_MATERIAL SUPPLIED_:

*** Block opens ***

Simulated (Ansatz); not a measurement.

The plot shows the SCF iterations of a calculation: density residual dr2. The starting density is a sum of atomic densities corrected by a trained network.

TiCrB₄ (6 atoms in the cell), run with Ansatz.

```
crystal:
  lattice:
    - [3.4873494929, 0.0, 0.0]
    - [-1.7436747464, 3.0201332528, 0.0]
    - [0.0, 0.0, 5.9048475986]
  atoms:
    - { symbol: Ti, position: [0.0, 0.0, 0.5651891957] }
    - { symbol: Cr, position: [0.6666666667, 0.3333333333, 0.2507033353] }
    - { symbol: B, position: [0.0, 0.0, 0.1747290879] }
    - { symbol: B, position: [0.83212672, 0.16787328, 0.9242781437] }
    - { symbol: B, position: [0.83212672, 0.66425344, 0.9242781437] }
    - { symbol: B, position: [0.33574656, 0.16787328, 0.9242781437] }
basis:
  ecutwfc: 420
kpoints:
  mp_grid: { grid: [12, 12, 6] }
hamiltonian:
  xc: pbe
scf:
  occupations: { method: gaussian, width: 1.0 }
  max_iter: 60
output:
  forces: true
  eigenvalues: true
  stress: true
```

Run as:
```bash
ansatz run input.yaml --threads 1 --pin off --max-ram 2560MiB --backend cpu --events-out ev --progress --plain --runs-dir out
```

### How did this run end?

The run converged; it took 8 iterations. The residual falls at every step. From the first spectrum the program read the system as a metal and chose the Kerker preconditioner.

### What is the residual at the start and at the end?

*** Block closes ***

Please copy only these lines, exactly: the first line of the records through the line containing "### How did this run end?", ends included.

Simulated (Ansatz); not a measurement.

The plot shows the SCF iterations of a calculation: density residual dr2. The starting density is a sum of atomic densities corrected by a trained network.

TiCrB₄ (6 atoms in the cell), run with Ansatz.

```
crystal:
  lattice:
    - [3.4873494929, 0.0, 0.0]
    - [-1.7436747464, 3.0201332528, 0.0]
    - [0.0, 0.0, 5.9048475986]
  atoms:
    - { symbol: Ti, position: [0.0, 0.0, 0.5651891957] }
    - { symbol: Cr, position: [0.6666666667, 0.3333333333, 0.2507033353] }
    - { symbol: B, position: [0.0, 0.0, 0.1747290879] }
    - { symbol: B, position: [0.83212672, 0.16787328, 0.9242781437] }
    - { symbol: B, position: [0.83212672, 0.66425344, 0.9242781437] }
    - { symbol: B, position: [0.33574656, 0.16787328, 0.9242781437] }
basis:
  ecutwfc: 420
kpoints:
  mp_grid: { grid: [12, 12, 6] }
hamiltonian:
  xc: pbe
scf:
  occupations: { method: gaussian, width: 1.0 }
  max_iter: 60
output:
  forces: true
  eigenvalues: true
  stress: true
```

Run as:
```bash
ansatz run input.yaml --threads 1 --pin off --max-ram 2560MiB --backend cpu --events-out ev --progress --plain --runs-dir out
```

### How did this run end?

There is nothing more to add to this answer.